- MATERIAL SUPPLIED:
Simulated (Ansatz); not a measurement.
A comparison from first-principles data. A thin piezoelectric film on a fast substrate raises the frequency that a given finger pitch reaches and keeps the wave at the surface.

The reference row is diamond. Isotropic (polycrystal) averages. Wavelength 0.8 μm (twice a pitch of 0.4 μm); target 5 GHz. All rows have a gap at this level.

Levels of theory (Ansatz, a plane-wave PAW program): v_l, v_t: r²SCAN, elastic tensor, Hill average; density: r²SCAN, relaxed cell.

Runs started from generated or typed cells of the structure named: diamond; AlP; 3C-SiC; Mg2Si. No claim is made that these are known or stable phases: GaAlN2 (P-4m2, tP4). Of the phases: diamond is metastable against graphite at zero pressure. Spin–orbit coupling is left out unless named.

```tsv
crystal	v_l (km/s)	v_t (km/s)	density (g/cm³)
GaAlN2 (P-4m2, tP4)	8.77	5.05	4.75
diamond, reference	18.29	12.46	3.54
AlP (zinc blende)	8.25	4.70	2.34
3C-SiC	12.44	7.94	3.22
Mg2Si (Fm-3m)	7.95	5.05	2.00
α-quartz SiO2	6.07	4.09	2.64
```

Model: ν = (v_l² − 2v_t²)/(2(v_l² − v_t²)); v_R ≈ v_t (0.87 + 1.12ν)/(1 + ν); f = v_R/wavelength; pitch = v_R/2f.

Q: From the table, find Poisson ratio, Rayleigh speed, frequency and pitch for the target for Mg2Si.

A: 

- TASK ITEM: Exactly as they appear above, transcribe the records in full.

- EXERCISE OUTPUT:
Simulated (Ansatz); not a measurement.
A comparison from first-principles data. A thin piezoelectric film on a fast substrate raises the frequency that a given finger pitch reaches and keeps the wave at the surface.

The reference row is diamond. Isotropic (polycrystal) averages. Wavelength 0.8 μm (twice a pitch of 0.4 μm); target 5 GHz. All rows have a gap at this level.

Levels of theory (Ansatz, a plane-wave PAW program): v_l, v_t: r²SCAN, elastic tensor, Hill average; density: r²SCAN, relaxed cell.

Runs started from generated or typed cells of the structure named: diamond; AlP; 3C-SiC; Mg2Si. No claim is made that these are known or stable phases: GaAlN2 (P-4m2, tP4). Of the phases: diamond is metastable against graphite at zero pressure. Spin–orbit coupling is left out unless named.

```tsv
crystal	v_l (km/s)	v_t (km/s)	density (g/cm³)
GaAlN2 (P-4m2, tP4)	8.77	5.05	4.75
diamond, reference	18.29	12.46	3.54
AlP (zinc blende)	8.25	4.70	2.34
3C-SiC	12.44	7.94	3.22
Mg2Si (Fm-3m)	7.95	5.05	2.00
α-quartz SiO2	6.07	4.09	2.64
```

Model: ν = (v_l² − 2v_t²)/(2(v_l² − v_t²)); v_R ≈ v_t (0.87 + 1.12ν)/(1 + ν); f = v_R/wavelength; pitch = v_R/2f.

Q: From the table, find Poisson ratio, Rayleigh speed, frequency and pitch for the target for Mg2Si.

A: 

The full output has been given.